_Activity_
An exact transcription of every record is needed.

_Data to examine_
>>>

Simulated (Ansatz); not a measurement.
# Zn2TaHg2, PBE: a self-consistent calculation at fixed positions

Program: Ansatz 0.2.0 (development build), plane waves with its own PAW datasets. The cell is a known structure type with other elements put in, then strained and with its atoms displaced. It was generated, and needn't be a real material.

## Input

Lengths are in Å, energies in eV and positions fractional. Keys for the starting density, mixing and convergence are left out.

<<<

_Response box_
Simulated (Ansatz); not a measurement.
# Zn2TaHg2, PBE: a self-consistent calculation at fixed positions

Program: Ansatz 0.2.0 (development build), plane waves with its own PAW datasets. The cell is a known structure type with other elements put in, then strained and with its atoms displaced. It was generated, and needn't be a real material.

## Input

Lengths are in Å, energies in eV and positions fractional. Keys for the starting density, mixing and convergence are left out.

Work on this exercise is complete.